== Assigned task ==
Please repeat the records exactly from their first line, finishing at the line containing "D. PrAl₆Fe₆" and including it.

=-=-=

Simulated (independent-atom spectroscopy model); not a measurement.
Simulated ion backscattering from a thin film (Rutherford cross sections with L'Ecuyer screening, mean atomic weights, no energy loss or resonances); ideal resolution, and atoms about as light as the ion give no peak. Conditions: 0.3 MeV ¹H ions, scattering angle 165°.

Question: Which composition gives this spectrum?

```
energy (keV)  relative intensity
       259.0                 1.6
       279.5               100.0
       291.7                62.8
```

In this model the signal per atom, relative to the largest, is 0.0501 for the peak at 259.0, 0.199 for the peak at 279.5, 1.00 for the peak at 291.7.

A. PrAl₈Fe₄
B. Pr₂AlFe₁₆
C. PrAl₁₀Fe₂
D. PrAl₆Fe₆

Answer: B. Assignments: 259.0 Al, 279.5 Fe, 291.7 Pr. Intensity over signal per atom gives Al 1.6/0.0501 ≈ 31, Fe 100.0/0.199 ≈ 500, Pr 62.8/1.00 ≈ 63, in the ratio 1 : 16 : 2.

=-=-=

== Task response ==
Simulated (independent-atom spectroscopy model); not a measurement.
Simulated ion backscattering from a thin film (Rutherford cross sections with L'Ecuyer screening, mean atomic weights, no energy loss or resonances); ideal resolution, and atoms about as light as the ion give no peak. Conditions: 0.3 MeV ¹H ions, scattering angle 165°.

Question: Which composition gives this spectrum?

```
energy (keV)  relative intensity
       259.0                 1.6
       279.5               100.0
       291.7                62.8
```

In this model the signal per atom, relative to the largest, is 0.0501 for the peak at 259.0, 0.199 for the peak at 279.5, 1.00 for the peak at 291.7.

A. PrAl₈Fe₄
B. Pr₂AlFe₁₆
C. PrAl₁₀Fe₂
D. PrAl₆Fe₆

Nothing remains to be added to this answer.